Work item: In the data below, the answer is the run of lines from the line containing "Lengths are in" through the line containing "- k-points at the start of the run: 4", both included; print it exactly and nothing else.

Supplied entries:
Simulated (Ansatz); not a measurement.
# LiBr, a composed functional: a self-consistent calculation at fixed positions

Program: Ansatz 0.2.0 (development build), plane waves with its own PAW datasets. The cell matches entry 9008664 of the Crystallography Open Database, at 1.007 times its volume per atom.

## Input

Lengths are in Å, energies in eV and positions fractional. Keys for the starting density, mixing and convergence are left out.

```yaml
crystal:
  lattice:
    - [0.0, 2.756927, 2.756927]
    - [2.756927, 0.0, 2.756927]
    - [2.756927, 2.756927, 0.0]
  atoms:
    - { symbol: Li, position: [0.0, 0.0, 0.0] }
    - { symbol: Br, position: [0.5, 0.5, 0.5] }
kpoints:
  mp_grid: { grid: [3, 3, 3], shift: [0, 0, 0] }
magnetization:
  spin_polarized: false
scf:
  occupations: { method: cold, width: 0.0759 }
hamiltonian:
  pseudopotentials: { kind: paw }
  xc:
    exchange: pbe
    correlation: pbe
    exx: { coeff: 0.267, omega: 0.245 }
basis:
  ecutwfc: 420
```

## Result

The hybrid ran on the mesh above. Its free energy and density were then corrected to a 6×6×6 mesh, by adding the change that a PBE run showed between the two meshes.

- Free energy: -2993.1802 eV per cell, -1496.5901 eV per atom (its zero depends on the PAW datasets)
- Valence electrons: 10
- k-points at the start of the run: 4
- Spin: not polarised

Exercise solution:
Lengths are in Å, energies in eV and positions fractional. Keys for the starting density, mixing and convergence are left out.

```yaml
crystal:
  lattice:
    - [0.0, 2.756927, 2.756927]
    - [2.756927, 0.0, 2.756927]
    - [2.756927, 2.756927, 0.0]
  atoms:
    - { symbol: Li, position: [0.0, 0.0, 0.0] }
    - { symbol: Br, position: [0.5, 0.5, 0.5] }
kpoints:
  mp_grid: { grid: [3, 3, 3], shift: [0, 0, 0] }
magnetization:
  spin_polarized: false
scf:
  occupations: { method: cold, width: 0.0759 }
hamiltonian:
  pseudopotentials: { kind: paw }
  xc:
    exchange: pbe
    correlation: pbe
    exx: { coeff: 0.267, omega: 0.245 }
basis:
  ecutwfc: 420
```

## Result

The hybrid ran on the mesh above. Its free energy and density were then corrected to a 6×6×6 mesh, by adding the change that a PBE run showed between the two meshes.

- Free energy: -2993.1802 eV per cell, -1496.5901 eV per atom (its zero depends on the PAW datasets)
- Valence electrons: 10
- k-points at the start of the run: 4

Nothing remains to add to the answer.